• Recorded information:
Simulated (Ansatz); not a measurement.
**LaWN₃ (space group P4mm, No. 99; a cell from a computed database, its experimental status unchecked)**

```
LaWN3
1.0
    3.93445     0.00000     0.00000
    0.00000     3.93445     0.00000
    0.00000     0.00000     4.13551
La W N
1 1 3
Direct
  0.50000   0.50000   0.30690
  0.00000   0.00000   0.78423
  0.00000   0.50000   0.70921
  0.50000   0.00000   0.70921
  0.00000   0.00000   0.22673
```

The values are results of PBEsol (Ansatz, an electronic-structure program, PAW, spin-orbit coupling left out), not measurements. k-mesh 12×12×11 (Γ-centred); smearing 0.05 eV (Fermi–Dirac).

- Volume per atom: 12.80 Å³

• Activity: Write down all the entries again without a single difference.

• Problem solution:
Simulated (Ansatz); not a measurement.
**LaWN₃ (space group P4mm, No. 99; a cell from a computed database, its experimental status unchecked)**

```
LaWN3
1.0
    3.93445     0.00000     0.00000
    0.00000     3.93445     0.00000
    0.00000     0.00000     4.13551
La W N
1 1 3
Direct
  0.50000   0.50000   0.30690
  0.00000   0.00000   0.78423
  0.00000   0.50000   0.70921
  0.50000   0.00000   0.70921
  0.00000   0.00000   0.22673
```

The values are results of PBEsol (Ansatz, an electronic-structure program, PAW, spin-orbit coupling left out), not measurements. k-mesh 12×12×11 (Γ-centred); smearing 0.05 eV (Fermi–Dirac).

- Volume per atom: 12.80 Å³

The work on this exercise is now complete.